▶ [THE DATA]:
_ _ _ _ _

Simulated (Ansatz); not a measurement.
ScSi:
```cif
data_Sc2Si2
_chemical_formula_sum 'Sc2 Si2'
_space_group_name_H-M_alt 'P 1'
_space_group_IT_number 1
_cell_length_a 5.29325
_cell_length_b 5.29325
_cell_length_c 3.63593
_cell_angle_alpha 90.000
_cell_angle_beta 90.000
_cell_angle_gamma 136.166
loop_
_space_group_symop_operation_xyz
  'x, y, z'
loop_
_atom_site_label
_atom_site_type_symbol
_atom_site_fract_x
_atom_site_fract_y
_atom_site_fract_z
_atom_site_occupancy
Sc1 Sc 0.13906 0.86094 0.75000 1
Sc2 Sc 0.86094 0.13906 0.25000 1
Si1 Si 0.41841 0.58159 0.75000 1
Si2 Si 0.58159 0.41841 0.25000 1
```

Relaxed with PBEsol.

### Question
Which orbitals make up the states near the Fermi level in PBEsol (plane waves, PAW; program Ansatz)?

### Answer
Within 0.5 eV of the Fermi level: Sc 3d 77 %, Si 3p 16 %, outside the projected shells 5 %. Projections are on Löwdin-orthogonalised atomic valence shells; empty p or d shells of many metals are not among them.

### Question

_ _ _ _ _

▶ [WORK TASK]:
Among the entries above, locate the lines containing "Which orbitals make" and "Within 0.5 eV", and transcribe exactly those two lines and all lines between.

▶ [TASK OUTPUT]:
Which orbitals make up the states near the Fermi level in PBEsol (plane waves, PAW; program Ansatz)?

### Answer
Within 0.5 eV of the Fermi level: Sc 3d 77 %, Si 3p 16 %, outside the projected shells 5 %. Projections are on Löwdin-orthogonalised atomic valence shells; empty p or d shells of many metals are not among them.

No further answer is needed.